DATASET:
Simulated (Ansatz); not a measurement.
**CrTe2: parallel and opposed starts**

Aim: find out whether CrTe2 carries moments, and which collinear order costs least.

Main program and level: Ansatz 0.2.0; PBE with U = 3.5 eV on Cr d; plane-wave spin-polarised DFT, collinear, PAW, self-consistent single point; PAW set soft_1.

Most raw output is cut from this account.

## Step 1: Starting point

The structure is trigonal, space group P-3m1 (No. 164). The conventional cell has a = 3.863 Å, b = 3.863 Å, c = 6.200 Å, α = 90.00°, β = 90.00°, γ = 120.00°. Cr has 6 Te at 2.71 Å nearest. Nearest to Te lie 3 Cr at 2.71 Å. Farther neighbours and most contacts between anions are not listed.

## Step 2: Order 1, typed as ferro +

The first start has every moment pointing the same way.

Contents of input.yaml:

WORK REQUEST:
Write each entry out again. Do not change a word.

ANSWER SPACE:
Simulated (Ansatz); not a measurement.
**CrTe2: parallel and opposed starts**

Aim: find out whether CrTe2 carries moments, and which collinear order costs least.

Main program and level: Ansatz 0.2.0; PBE with U = 3.5 eV on Cr d; plane-wave spin-polarised DFT, collinear, PAW, self-consistent single point; PAW set soft_1.

Most raw output is cut from this account.

## Step 1: Starting point

The structure is trigonal, space group P-3m1 (No. 164). The conventional cell has a = 3.863 Å, b = 3.863 Å, c = 6.200 Å, α = 90.00°, β = 90.00°, γ = 120.00°. Cr has 6 Te at 2.71 Å nearest. Nearest to Te lie 3 Cr at 2.71 Å. Farther neighbours and most contacts between anions are not listed.

## Step 2: Order 1, typed as ferro +

The first start has every moment pointing the same way.

Contents of input.yaml:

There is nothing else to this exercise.